--- Task item ---
Each of the entries beneath this task should be written out exactly.

--- Dataset excerpts ---
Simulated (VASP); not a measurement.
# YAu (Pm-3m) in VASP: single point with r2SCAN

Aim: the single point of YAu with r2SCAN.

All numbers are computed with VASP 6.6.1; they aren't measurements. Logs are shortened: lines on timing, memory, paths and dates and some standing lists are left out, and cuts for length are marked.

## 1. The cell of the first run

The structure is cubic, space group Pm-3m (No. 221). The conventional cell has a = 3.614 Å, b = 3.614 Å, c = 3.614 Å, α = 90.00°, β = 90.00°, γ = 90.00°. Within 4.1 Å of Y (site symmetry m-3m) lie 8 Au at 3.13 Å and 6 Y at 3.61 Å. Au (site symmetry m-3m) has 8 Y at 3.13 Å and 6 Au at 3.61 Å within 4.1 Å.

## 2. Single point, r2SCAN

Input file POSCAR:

--- Exercise response ---
Simulated (VASP); not a measurement.
# YAu (Pm-3m) in VASP: single point with r2SCAN

Aim: the single point of YAu with r2SCAN.

All numbers are computed with VASP 6.6.1; they aren't measurements. Logs are shortened: lines on timing, memory, paths and dates and some standing lists are left out, and cuts for length are marked.

## 1. The cell of the first run

The structure is cubic, space group Pm-3m (No. 221). The conventional cell has a = 3.614 Å, b = 3.614 Å, c = 3.614 Å, α = 90.00°, β = 90.00°, γ = 90.00°. Within 4.1 Å of Y (site symmetry m-3m) lie 8 Au at 3.13 Å and 6 Y at 3.61 Å. Au (site symmetry m-3m) has 8 Y at 3.13 Å and 6 Au at 3.61 Å within 4.1 Å.

## 2. Single point, r2SCAN

Input file POSCAR:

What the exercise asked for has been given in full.